..........

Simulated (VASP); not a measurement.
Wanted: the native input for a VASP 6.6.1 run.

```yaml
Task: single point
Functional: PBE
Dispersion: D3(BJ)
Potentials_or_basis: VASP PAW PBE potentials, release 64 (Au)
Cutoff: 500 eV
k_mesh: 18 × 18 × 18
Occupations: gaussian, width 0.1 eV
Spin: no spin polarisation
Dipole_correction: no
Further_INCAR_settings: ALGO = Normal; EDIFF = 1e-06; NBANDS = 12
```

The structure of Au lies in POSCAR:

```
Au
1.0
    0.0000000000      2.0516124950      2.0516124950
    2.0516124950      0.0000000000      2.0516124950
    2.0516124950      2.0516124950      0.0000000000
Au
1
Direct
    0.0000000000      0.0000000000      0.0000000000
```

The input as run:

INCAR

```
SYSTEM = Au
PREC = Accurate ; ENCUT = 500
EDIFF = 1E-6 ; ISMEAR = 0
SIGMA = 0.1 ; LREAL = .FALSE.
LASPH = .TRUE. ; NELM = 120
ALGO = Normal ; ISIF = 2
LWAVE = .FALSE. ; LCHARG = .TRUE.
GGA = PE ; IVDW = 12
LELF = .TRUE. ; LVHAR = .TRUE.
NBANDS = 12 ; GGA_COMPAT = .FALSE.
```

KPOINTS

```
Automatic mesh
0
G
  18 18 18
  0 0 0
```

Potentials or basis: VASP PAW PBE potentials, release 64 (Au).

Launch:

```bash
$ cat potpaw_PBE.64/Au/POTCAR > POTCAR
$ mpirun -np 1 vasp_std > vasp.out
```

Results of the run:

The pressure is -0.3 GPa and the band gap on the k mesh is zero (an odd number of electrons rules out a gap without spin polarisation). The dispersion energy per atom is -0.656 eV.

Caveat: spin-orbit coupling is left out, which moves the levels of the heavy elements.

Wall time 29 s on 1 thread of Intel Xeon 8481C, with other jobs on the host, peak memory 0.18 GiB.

..........

WORK INSTRUCTION: Each line from the top of the listing down to and including the one containing "Caveat: spin-orbit coupling" should be transcribed exactly; nothing else is to be output.

EXERCISE OUTPUT:
Simulated (VASP); not a measurement.
Wanted: the native input for a VASP 6.6.1 run.

```yaml
Task: single point
Functional: PBE
Dispersion: D3(BJ)
Potentials_or_basis: VASP PAW PBE potentials, release 64 (Au)
Cutoff: 500 eV
k_mesh: 18 × 18 × 18
Occupations: gaussian, width 0.1 eV
Spin: no spin polarisation
Dipole_correction: no
Further_INCAR_settings: ALGO = Normal; EDIFF = 1e-06; NBANDS = 12
```

The structure of Au lies in POSCAR:

```
Au
1.0
    0.0000000000      2.0516124950      2.0516124950
    2.0516124950      0.0000000000      2.0516124950
    2.0516124950      2.0516124950      0.0000000000
Au
1
Direct
    0.0000000000      0.0000000000      0.0000000000
```

The input as run:

INCAR

```
SYSTEM = Au
PREC = Accurate ; ENCUT = 500
EDIFF = 1E-6 ; ISMEAR = 0
SIGMA = 0.1 ; LREAL = .FALSE.
LASPH = .TRUE. ; NELM = 120
ALGO = Normal ; ISIF = 2
LWAVE = .FALSE. ; LCHARG = .TRUE.
GGA = PE ; IVDW = 12
LELF = .TRUE. ; LVHAR = .TRUE.
NBANDS = 12 ; GGA_COMPAT = .FALSE.
```

KPOINTS

```
Automatic mesh
0
G
  18 18 18
  0 0 0
```

Potentials or basis: VASP PAW PBE potentials, release 64 (Au).

Launch:

```bash
$ cat potpaw_PBE.64/Au/POTCAR > POTCAR
$ mpirun -np 1 vasp_std > vasp.out
```

Results of the run:

The pressure is -0.3 GPa and the band gap on the k mesh is zero (an odd number of electrons rules out a gap without spin polarisation). The dispersion energy per atom is -0.656 eV.

Caveat: spin-orbit coupling is left out, which moves the levels of the heavy elements.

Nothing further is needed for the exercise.